> RECORD SET
• • •
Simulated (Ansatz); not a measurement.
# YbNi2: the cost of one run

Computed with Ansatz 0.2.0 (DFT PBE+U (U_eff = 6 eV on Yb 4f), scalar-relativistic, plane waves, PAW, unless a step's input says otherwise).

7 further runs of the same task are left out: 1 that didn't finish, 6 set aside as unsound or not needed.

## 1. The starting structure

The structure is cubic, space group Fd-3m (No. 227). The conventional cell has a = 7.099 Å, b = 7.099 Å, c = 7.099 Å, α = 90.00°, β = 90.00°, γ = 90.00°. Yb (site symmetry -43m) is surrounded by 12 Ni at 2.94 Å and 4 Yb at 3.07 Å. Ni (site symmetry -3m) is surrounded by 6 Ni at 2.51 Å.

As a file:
• • •

Print the records above once again, exactly as written.

Simulated (Ansatz); not a measurement.
# YbNi2: the cost of one run

Computed with Ansatz 0.2.0 (DFT PBE+U (U_eff = 6 eV on Yb 4f), scalar-relativistic, plane waves, PAW, unless a step's input says otherwise).

7 further runs of the same task are left out: 1 that didn't finish, 6 set aside as unsound or not needed.

## 1. The starting structure

The structure is cubic, space group Fd-3m (No. 227). The conventional cell has a = 7.099 Å, b = 7.099 Å, c = 7.099 Å, α = 90.00°, β = 90.00°, γ = 90.00°. Yb (site symmetry -43m) is surrounded by 12 Ni at 2.94 Å and 4 Yb at 3.07 Å. Ni (site symmetry -3m) is surrounded by 6 Ni at 2.51 Å.

As a file:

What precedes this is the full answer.